Work order:
Your answer should be an exact copy of the lines from the start of the entries to the line containing "Starting moments (μB, in", both included.

=====

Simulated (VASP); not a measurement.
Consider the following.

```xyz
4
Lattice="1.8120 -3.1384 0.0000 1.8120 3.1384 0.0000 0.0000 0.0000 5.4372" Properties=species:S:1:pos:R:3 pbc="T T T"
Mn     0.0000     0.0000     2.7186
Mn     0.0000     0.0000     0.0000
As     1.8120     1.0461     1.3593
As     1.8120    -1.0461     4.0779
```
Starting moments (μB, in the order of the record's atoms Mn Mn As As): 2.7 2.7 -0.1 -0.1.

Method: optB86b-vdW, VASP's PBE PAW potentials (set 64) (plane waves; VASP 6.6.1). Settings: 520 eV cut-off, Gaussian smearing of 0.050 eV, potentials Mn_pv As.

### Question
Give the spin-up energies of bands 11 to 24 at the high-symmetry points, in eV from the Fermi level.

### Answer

=====

Response box:
Simulated (VASP); not a measurement.
Consider the following.

```xyz
4
Lattice="1.8120 -3.1384 0.0000 1.8120 3.1384 0.0000 0.0000 0.0000 5.4372" Properties=species:S:1:pos:R:3 pbc="T T T"
Mn     0.0000     0.0000     2.7186
Mn     0.0000     0.0000     0.0000
As     1.8120     1.0461     1.3593
As     1.8120    -1.0461     4.0779
```
Starting moments (μB, in the order of the record's atoms Mn Mn As As): 2.7 2.7 -0.1 -0.1.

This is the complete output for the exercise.